» EXCERPTED RECORDS:
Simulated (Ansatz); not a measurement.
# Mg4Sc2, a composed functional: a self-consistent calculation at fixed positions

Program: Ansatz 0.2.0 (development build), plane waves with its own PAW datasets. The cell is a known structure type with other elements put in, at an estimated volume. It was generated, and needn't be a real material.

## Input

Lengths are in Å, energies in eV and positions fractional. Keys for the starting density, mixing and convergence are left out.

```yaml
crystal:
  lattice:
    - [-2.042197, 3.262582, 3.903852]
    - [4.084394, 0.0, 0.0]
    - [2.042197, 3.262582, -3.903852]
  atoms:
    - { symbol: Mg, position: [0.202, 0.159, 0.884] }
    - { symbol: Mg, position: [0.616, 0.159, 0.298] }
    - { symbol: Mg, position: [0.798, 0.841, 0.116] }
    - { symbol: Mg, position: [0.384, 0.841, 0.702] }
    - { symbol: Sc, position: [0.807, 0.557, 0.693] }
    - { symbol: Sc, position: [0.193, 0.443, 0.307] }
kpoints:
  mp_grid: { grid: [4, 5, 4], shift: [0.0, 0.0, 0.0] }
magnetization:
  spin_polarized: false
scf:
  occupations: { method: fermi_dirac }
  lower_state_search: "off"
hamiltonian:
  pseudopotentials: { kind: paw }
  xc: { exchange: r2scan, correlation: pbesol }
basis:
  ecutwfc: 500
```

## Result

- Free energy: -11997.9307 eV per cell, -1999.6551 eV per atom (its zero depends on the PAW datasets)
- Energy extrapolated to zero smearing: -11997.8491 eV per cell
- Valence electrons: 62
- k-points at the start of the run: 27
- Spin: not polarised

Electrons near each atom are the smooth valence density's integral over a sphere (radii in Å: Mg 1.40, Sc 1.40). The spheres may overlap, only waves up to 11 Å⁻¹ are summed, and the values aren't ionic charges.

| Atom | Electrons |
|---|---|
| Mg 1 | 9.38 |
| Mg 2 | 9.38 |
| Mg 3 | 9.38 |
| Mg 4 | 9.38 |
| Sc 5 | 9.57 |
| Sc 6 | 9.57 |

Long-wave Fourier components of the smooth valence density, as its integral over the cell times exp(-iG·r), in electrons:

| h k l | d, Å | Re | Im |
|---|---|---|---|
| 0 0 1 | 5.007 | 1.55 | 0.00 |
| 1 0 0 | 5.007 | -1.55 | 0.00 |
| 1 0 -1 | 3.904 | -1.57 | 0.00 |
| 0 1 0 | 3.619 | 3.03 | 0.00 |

» WORK INSTRUCTION:
Give again, exactly as written, every line from the first one above through the line that has "# Mg4Sc2, a" in it.

» WRITTEN REPLY:
Simulated (Ansatz); not a measurement.
# Mg4Sc2, a composed functional: a self-consistent calculation at fixed positions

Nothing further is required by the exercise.